## STUDY MATERIAL
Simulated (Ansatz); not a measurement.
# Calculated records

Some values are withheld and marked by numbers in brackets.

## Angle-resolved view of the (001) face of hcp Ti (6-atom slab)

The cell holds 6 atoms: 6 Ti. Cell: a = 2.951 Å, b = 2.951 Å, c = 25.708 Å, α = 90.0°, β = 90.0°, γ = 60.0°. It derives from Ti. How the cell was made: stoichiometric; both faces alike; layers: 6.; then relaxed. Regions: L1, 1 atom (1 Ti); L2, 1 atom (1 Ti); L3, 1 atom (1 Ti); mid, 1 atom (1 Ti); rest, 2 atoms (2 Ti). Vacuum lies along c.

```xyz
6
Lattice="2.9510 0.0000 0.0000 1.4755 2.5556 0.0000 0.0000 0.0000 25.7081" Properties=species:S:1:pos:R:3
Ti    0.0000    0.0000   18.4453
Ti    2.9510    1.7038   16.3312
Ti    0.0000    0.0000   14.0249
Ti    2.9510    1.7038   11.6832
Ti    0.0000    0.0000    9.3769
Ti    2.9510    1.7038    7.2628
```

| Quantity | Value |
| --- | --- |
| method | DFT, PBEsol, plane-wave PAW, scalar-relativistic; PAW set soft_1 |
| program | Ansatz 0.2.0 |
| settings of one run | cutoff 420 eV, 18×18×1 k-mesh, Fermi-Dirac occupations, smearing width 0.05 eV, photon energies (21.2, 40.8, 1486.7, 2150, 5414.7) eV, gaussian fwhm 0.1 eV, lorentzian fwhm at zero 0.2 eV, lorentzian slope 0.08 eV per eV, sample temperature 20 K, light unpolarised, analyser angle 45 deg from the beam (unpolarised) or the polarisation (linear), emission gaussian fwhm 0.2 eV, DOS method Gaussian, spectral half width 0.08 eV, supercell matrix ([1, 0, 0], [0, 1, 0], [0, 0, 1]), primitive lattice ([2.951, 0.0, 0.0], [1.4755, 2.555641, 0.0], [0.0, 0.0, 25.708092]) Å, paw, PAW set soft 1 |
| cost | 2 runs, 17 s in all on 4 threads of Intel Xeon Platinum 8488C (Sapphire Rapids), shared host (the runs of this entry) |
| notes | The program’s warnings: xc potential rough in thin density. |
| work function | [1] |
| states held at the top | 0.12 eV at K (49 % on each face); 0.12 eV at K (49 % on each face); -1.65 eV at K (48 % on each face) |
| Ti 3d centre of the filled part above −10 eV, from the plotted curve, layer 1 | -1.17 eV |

## TASK ITEM
Transcribe, exactly as written, all lines of the entries above from the first to the one containing "each face) |", and no more.

## TASK RESPONSE
Simulated (Ansatz); not a measurement.
# Calculated records

Some values are withheld and marked by numbers in brackets.

## Angle-resolved view of the (001) face of hcp Ti (6-atom slab)

The cell holds 6 atoms: 6 Ti. Cell: a = 2.951 Å, b = 2.951 Å, c = 25.708 Å, α = 90.0°, β = 90.0°, γ = 60.0°. It derives from Ti. How the cell was made: stoichiometric; both faces alike; layers: 6.; then relaxed. Regions: L1, 1 atom (1 Ti); L2, 1 atom (1 Ti); L3, 1 atom (1 Ti); mid, 1 atom (1 Ti); rest, 2 atoms (2 Ti). Vacuum lies along c.

```xyz
6
Lattice="2.9510 0.0000 0.0000 1.4755 2.5556 0.0000 0.0000 0.0000 25.7081" Properties=species:S:1:pos:R:3
Ti    0.0000    0.0000   18.4453
Ti    2.9510    1.7038   16.3312
Ti    0.0000    0.0000   14.0249
Ti    2.9510    1.7038   11.6832
Ti    0.0000    0.0000    9.3769
Ti    2.9510    1.7038    7.2628
```

| Quantity | Value |
| --- | --- |
| method | DFT, PBEsol, plane-wave PAW, scalar-relativistic; PAW set soft_1 |
| program | Ansatz 0.2.0 |
| settings of one run | cutoff 420 eV, 18×18×1 k-mesh, Fermi-Dirac occupations, smearing width 0.05 eV, photon energies (21.2, 40.8, 1486.7, 2150, 5414.7) eV, gaussian fwhm 0.1 eV, lorentzian fwhm at zero 0.2 eV, lorentzian slope 0.08 eV per eV, sample temperature 20 K, light unpolarised, analyser angle 45 deg from the beam (unpolarised) or the polarisation (linear), emission gaussian fwhm 0.2 eV, DOS method Gaussian, spectral half width 0.08 eV, supercell matrix ([1, 0, 0], [0, 1, 0], [0, 0, 1]), primitive lattice ([2.951, 0.0, 0.0], [1.4755, 2.555641, 0.0], [0.0, 0.0, 25.708092]) Å, paw, PAW set soft 1 |
| cost | 2 runs, 17 s in all on 4 threads of Intel Xeon Platinum 8488C (Sapphire Rapids), shared host (the runs of this entry) |
| notes | The program’s warnings: xc potential rough in thin density. |
| work function | [1] |
| states held at the top | 0.12 eV at K (49 % on each face); 0.12 eV at K (49 % on each face); -1.65 eV at K (48 % on each face) |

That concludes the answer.